■ ACTION ITEM:
Only the lines from the top of the following listing through the line with "Relaxed at zero" belong in your answer, exactly as written.

RECORDED DATA Start Marker
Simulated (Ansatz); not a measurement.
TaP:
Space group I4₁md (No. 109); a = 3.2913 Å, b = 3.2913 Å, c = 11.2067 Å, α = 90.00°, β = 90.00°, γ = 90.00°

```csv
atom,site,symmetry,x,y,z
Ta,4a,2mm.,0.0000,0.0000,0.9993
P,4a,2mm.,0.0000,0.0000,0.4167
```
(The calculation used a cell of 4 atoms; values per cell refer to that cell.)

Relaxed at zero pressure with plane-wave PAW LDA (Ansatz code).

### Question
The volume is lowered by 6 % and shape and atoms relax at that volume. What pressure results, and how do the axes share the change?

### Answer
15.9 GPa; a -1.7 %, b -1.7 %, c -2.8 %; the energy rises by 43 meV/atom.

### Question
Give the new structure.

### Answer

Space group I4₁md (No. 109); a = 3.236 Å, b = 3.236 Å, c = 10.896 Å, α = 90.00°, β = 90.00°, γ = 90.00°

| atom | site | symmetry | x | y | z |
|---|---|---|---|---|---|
RECORDED DATA End Marker

■ YOUR RESPONSE:
Simulated (Ansatz); not a measurement.
TaP:
Space group I4₁md (No. 109); a = 3.2913 Å, b = 3.2913 Å, c = 11.2067 Å, α = 90.00°, β = 90.00°, γ = 90.00°

```csv
atom,site,symmetry,x,y,z
Ta,4a,2mm.,0.0000,0.0000,0.9993
P,4a,2mm.,0.0000,0.0000,0.4167
```
(The calculation used a cell of 4 atoms; values per cell refer to that cell.)

Relaxed at zero pressure with plane-wave PAW LDA (Ansatz code).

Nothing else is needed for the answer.